^^^^

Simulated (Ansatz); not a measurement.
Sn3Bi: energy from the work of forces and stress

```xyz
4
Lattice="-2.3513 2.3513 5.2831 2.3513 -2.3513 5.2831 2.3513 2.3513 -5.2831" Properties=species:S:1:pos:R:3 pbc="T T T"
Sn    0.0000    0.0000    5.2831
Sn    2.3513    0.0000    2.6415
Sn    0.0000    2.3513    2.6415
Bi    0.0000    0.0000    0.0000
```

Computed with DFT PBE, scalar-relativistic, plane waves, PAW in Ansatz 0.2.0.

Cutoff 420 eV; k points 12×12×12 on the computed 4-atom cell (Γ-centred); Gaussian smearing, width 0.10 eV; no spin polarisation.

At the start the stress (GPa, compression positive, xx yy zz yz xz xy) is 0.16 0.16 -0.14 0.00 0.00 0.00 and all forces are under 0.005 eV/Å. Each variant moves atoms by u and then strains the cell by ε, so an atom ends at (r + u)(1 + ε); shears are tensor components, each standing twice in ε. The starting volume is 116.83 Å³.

^^^^

### Action item
Each record above needs to be transcribed word for word.

### Answer section
Simulated (Ansatz); not a measurement.
Sn3Bi: energy from the work of forces and stress

```xyz
4
Lattice="-2.3513 2.3513 5.2831 2.3513 -2.3513 5.2831 2.3513 2.3513 -5.2831" Properties=species:S:1:pos:R:3 pbc="T T T"
Sn    0.0000    0.0000    5.2831
Sn    2.3513    0.0000    2.6415
Sn    0.0000    2.3513    2.6415
Bi    0.0000    0.0000    0.0000
```

Computed with DFT PBE, scalar-relativistic, plane waves, PAW in Ansatz 0.2.0.

Cutoff 420 eV; k points 12×12×12 on the computed 4-atom cell (Γ-centred); Gaussian smearing, width 0.10 eV; no spin polarisation.

At the start the stress (GPa, compression positive, xx yy zz yz xz xy) is 0.16 0.16 -0.14 0.00 0.00 0.00 and all forces are under 0.005 eV/Å. Each variant moves atoms by u and then strains the cell by ε, so an atom ends at (r + u)(1 + ε); shears are tensor components, each standing twice in ε. The starting volume is 116.83 Å³.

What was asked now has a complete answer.